TASK ITEM:
Copy out exactly the lines from the first line of the material below through the line containing "The cell holds 53", and nothing beyond them.

EXCERPTED DATA:
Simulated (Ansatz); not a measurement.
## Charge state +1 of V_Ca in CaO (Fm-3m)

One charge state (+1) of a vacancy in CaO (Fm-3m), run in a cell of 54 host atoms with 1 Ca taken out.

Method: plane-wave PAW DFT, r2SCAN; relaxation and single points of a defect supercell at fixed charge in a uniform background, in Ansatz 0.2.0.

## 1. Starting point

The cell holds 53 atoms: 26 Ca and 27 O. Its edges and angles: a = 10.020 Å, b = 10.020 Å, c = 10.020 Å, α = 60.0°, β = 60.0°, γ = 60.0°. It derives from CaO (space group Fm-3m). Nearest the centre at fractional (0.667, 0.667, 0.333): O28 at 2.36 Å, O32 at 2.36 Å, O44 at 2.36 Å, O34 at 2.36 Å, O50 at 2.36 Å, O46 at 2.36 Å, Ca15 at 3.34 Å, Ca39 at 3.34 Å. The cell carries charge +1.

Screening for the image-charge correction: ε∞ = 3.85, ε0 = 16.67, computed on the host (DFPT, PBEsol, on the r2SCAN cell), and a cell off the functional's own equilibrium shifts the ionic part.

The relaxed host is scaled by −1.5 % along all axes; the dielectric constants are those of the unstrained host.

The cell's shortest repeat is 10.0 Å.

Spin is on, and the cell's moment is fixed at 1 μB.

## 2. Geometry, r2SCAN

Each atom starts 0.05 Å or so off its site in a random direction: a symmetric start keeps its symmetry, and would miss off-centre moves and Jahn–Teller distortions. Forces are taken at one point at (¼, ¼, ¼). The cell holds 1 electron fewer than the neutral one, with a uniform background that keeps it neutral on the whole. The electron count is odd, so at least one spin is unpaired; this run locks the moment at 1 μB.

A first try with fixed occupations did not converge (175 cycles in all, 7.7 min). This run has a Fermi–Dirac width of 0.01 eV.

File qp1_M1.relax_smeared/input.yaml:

SOLUTION:
Simulated (Ansatz); not a measurement.
## Charge state +1 of V_Ca in CaO (Fm-3m)

One charge state (+1) of a vacancy in CaO (Fm-3m), run in a cell of 54 host atoms with 1 Ca taken out.

Method: plane-wave PAW DFT, r2SCAN; relaxation and single points of a defect supercell at fixed charge in a uniform background, in Ansatz 0.2.0.

## 1. Starting point

The cell holds 53 atoms: 26 Ca and 27 O. Its edges and angles: a = 10.020 Å, b = 10.020 Å, c = 10.020 Å, α = 60.0°, β = 60.0°, γ = 60.0°. It derives from CaO (space group Fm-3m). Nearest the centre at fractional (0.667, 0.667, 0.333): O28 at 2.36 Å, O32 at 2.36 Å, O44 at 2.36 Å, O34 at 2.36 Å, O50 at 2.36 Å, O46 at 2.36 Å, Ca15 at 3.34 Å, Ca39 at 3.34 Å. The cell carries charge +1.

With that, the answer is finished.